• _BRIEF_: Return only the lines of the listing below that run from the line with "# Ba on the" through the line with "Ba on the Li site in LiF, a", both ends included, exactly as written.

:: LISTED RECORDS ::

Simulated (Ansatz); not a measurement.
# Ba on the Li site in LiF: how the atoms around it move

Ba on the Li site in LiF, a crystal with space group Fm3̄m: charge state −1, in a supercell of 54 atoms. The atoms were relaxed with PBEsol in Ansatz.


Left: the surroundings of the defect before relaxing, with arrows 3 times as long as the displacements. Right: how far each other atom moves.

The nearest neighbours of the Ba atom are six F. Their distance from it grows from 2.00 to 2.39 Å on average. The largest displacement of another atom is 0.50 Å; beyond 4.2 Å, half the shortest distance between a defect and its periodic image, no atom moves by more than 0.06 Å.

:::

• _WRITTEN REPLY_:
# Ba on the Li site in LiF: how the atoms around it move

Ba on the Li site in LiF, a crystal with space group Fm3̄m: charge state −1, in a supercell of 54 atoms. The atoms were relaxed with PBEsol in Ansatz.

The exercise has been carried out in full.